» **Work order**
Line by line, retype the data exactly as it is given.

» **Data excerpts**
******
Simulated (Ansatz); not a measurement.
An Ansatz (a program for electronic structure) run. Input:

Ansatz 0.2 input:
******

» **Exercise answer**
Simulated (Ansatz); not a measurement.
An Ansatz (a program for electronic structure) run. Input:

Ansatz 0.2 input:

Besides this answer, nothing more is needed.